>>
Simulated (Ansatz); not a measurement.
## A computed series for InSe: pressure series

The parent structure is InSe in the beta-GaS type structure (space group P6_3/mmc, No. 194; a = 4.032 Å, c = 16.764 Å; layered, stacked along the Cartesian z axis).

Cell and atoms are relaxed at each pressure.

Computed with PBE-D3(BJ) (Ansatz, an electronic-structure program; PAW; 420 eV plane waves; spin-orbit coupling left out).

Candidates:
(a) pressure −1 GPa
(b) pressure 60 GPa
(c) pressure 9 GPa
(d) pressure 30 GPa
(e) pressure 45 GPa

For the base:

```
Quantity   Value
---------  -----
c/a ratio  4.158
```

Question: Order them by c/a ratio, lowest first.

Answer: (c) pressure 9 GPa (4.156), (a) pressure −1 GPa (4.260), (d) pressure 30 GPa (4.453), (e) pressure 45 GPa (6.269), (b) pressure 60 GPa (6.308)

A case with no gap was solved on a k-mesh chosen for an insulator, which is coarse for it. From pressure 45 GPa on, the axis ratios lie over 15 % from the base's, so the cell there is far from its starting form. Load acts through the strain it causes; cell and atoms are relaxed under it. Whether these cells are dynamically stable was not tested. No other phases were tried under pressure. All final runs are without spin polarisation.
<<

* **WORK ITEM**
Starting at the first line of the data above, retype each line exactly until you reach the line containing "Answer: (c) pressure", and include that line too.

* **EXERCISE SOLUTION**
Simulated (Ansatz); not a measurement.
## A computed series for InSe: pressure series

The parent structure is InSe in the beta-GaS type structure (space group P6_3/mmc, No. 194; a = 4.032 Å, c = 16.764 Å; layered, stacked along the Cartesian z axis).

Cell and atoms are relaxed at each pressure.

Computed with PBE-D3(BJ) (Ansatz, an electronic-structure program; PAW; 420 eV plane waves; spin-orbit coupling left out).

Candidates:
(a) pressure −1 GPa
(b) pressure 60 GPa
(c) pressure 9 GPa
(d) pressure 30 GPa
(e) pressure 45 GPa

For the base:

```
Quantity   Value
---------  -----
c/a ratio  4.158
```

Question: Order them by c/a ratio, lowest first.

Answer: (c) pressure 9 GPa (4.156), (a) pressure −1 GPa (4.260), (d) pressure 30 GPa (4.453), (e) pressure 45 GPa (6.269), (b) pressure 60 GPa (6.308)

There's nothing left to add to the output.